**Extracted information:**
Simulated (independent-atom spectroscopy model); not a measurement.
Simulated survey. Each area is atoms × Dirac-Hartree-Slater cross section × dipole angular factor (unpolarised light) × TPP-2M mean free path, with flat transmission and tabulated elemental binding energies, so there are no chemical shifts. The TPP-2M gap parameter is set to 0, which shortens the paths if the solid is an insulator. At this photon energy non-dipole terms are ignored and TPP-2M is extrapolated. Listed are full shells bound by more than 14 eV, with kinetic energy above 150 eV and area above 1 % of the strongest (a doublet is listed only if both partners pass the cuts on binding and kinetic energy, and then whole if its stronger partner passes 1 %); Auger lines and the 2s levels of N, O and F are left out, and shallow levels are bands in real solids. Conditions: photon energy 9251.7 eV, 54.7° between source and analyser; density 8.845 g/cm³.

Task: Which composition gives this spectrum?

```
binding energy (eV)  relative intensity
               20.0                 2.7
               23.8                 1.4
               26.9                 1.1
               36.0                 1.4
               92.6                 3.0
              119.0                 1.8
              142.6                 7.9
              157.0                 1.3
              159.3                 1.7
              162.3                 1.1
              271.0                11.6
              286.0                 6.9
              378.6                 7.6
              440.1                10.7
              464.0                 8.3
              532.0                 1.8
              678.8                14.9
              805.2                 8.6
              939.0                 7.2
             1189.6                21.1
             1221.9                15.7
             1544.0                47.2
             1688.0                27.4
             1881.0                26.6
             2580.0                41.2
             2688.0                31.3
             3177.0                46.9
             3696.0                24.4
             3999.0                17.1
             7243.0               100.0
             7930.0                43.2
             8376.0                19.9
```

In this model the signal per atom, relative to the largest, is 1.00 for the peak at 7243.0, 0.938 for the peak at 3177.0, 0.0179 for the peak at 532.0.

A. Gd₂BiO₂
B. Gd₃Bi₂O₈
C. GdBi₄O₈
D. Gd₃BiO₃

**Work order:** Restate verbatim all lines from the start of the data through the line containing "Simulated survey. Each", with both ends kept.

**Exercise solution:**
Simulated (independent-atom spectroscopy model); not a measurement.
Simulated survey. Each area is atoms × Dirac-Hartree-Slater cross section × dipole angular factor (unpolarised light) × TPP-2M mean free path, with flat transmission and tabulated elemental binding energies, so there are no chemical shifts. The TPP-2M gap parameter is set to 0, which shortens the paths if the solid is an insulator. At this photon energy non-dipole terms are ignored and TPP-2M is extrapolated. Listed are full shells bound by more than 14 eV, with kinetic energy above 150 eV and area above 1 % of the strongest (a doublet is listed only if both partners pass the cuts on binding and kinetic energy, and then whole if its stronger partner passes 1 %); Auger lines and the 2s levels of N, O and F are left out, and shallow levels are bands in real solids. Conditions: photon energy 9251.7 eV, 54.7° between source and analyser; density 8.845 g/cm³.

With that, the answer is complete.